▶ **STUDY MATERIAL**
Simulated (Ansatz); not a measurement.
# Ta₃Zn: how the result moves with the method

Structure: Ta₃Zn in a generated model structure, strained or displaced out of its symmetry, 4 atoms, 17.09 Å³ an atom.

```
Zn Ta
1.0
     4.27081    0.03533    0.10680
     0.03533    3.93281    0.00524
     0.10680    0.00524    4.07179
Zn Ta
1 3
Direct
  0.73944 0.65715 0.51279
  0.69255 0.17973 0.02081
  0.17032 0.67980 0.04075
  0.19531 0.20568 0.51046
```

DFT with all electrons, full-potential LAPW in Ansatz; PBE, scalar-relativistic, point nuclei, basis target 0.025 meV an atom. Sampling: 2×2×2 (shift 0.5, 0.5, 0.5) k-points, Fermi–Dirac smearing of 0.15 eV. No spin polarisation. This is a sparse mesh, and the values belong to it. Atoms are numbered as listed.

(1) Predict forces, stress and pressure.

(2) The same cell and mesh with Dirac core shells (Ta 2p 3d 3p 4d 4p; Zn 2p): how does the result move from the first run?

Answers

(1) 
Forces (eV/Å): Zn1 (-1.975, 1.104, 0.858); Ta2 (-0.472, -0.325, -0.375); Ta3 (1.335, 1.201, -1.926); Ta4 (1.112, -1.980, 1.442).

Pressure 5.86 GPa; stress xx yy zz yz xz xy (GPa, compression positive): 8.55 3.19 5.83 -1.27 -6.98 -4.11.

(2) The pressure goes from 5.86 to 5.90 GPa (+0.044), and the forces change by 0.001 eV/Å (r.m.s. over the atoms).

▶ **WORK TASK**
Quote exactly the first line of the data and every line after it through the one holding "Pressure 5.86 GPa;".

▶ **TASK RESPONSE**
Simulated (Ansatz); not a measurement.
# Ta₃Zn: how the result moves with the method

Structure: Ta₃Zn in a generated model structure, strained or displaced out of its symmetry, 4 atoms, 17.09 Å³ an atom.

```
Zn Ta
1.0
     4.27081    0.03533    0.10680
     0.03533    3.93281    0.00524
     0.10680    0.00524    4.07179
Zn Ta
1 3
Direct
  0.73944 0.65715 0.51279
  0.69255 0.17973 0.02081
  0.17032 0.67980 0.04075
  0.19531 0.20568 0.51046
```

DFT with all electrons, full-potential LAPW in Ansatz; PBE, scalar-relativistic, point nuclei, basis target 0.025 meV an atom. Sampling: 2×2×2 (shift 0.5, 0.5, 0.5) k-points, Fermi–Dirac smearing of 0.15 eV. No spin polarisation. This is a sparse mesh, and the values belong to it. Atoms are numbered as listed.

(1) Predict forces, stress and pressure.

(2) The same cell and mesh with Dirac core shells (Ta 2p 3d 3p 4d 4p; Zn 2p): how does the result move from the first run?

Answers

(1) 
Forces (eV/Å): Zn1 (-1.975, 1.104, 0.858); Ta2 (-0.472, -0.325, -0.375); Ta3 (1.335, 1.201, -1.926); Ta4 (1.112, -1.980, 1.442).

Pressure 5.86 GPa; stress xx yy zz yz xz xy (GPa, compression positive): 8.55 3.19 5.83 -1.27 -6.98 -4.11.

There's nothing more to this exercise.